Assigned task = Write out once more the lines running from the top of the entries below to the line with "-0.10 | 131.56 |", both ends included.

---+---

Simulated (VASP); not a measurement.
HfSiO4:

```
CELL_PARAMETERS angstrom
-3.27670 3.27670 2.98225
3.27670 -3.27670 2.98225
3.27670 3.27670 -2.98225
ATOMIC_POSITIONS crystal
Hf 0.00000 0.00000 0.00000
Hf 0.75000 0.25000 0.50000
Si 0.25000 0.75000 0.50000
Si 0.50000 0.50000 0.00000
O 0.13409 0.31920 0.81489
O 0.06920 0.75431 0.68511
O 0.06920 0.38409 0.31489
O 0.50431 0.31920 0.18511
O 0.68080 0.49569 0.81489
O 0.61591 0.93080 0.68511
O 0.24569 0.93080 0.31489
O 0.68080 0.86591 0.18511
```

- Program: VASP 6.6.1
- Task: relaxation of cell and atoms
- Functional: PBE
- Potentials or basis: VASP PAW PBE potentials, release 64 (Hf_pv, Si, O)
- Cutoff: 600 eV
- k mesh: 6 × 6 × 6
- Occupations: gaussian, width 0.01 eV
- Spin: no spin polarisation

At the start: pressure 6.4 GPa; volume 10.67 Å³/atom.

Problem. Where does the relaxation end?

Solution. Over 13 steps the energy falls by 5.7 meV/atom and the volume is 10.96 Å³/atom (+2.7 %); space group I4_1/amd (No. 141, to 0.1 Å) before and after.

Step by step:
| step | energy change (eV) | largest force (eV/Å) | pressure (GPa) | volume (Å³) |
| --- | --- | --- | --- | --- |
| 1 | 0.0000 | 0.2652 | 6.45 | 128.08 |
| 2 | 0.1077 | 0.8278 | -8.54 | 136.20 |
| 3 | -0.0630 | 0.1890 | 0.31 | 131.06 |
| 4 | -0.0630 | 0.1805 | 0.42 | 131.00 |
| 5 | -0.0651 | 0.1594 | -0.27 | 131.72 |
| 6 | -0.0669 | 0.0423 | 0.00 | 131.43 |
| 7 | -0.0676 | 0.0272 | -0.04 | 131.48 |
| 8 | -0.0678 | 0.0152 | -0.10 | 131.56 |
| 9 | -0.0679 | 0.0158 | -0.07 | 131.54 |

---+---

Problem solution =
Simulated (VASP); not a measurement.
HfSiO4:

```
CELL_PARAMETERS angstrom
-3.27670 3.27670 2.98225
3.27670 -3.27670 2.98225
3.27670 3.27670 -2.98225
ATOMIC_POSITIONS crystal
Hf 0.00000 0.00000 0.00000
Hf 0.75000 0.25000 0.50000
Si 0.25000 0.75000 0.50000
Si 0.50000 0.50000 0.00000
O 0.13409 0.31920 0.81489
O 0.06920 0.75431 0.68511
O 0.06920 0.38409 0.31489
O 0.50431 0.31920 0.18511
O 0.68080 0.49569 0.81489
O 0.61591 0.93080 0.68511
O 0.24569 0.93080 0.31489
O 0.68080 0.86591 0.18511
```

- Program: VASP 6.6.1
- Task: relaxation of cell and atoms
- Functional: PBE
- Potentials or basis: VASP PAW PBE potentials, release 64 (Hf_pv, Si, O)
- Cutoff: 600 eV
- k mesh: 6 × 6 × 6
- Occupations: gaussian, width 0.01 eV
- Spin: no spin polarisation

At the start: pressure 6.4 GPa; volume 10.67 Å³/atom.

Problem. Where does the relaxation end?

Solution. Over 13 steps the energy falls by 5.7 meV/atom and the volume is 10.96 Å³/atom (+2.7 %); space group I4_1/amd (No. 141, to 0.1 Å) before and after.

Step by step:
| step | energy change (eV) | largest force (eV/Å) | pressure (GPa) | volume (Å³) |
| --- | --- | --- | --- | --- |
| 1 | 0.0000 | 0.2652 | 6.45 | 128.08 |
| 2 | 0.1077 | 0.8278 | -8.54 | 136.20 |
| 3 | -0.0630 | 0.1890 | 0.31 | 131.06 |
| 4 | -0.0630 | 0.1805 | 0.42 | 131.00 |
| 5 | -0.0651 | 0.1594 | -0.27 | 131.72 |
| 6 | -0.0669 | 0.0423 | 0.00 | 131.43 |
| 7 | -0.0676 | 0.0272 | -0.04 | 131.48 |
| 8 | -0.0678 | 0.0152 | -0.10 | 131.56 |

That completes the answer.